• DATA PROVIDED:
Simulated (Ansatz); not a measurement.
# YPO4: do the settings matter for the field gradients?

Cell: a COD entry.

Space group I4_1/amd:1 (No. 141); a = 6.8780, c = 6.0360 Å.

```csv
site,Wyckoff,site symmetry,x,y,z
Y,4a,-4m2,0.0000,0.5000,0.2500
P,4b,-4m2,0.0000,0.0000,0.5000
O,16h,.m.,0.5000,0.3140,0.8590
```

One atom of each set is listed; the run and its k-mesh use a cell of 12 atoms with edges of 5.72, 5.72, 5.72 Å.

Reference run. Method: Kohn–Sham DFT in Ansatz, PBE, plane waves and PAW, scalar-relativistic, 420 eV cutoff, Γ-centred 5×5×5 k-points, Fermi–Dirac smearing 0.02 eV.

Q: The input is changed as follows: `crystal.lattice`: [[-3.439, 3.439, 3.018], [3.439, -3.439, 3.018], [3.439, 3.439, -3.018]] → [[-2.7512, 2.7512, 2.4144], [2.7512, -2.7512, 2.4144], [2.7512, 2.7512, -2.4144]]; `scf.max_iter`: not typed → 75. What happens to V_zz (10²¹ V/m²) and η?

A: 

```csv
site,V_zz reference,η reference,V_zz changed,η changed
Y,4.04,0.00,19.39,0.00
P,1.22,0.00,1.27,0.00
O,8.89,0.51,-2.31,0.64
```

• REQUIREMENT: In exact wording, restate the lines of the data above from the first through the one holding "One atom of", and stop after that line.

• WRITTEN RESPONSE:
Simulated (Ansatz); not a measurement.
# YPO4: do the settings matter for the field gradients?

Cell: a COD entry.

Space group I4_1/amd:1 (No. 141); a = 6.8780, c = 6.0360 Å.

```csv
site,Wyckoff,site symmetry,x,y,z
Y,4a,-4m2,0.0000,0.5000,0.2500
P,4b,-4m2,0.0000,0.0000,0.5000
O,16h,.m.,0.5000,0.3140,0.8590
```

One atom of each set is listed; the run and its k-mesh use a cell of 12 atoms with edges of 5.72, 5.72, 5.72 Å.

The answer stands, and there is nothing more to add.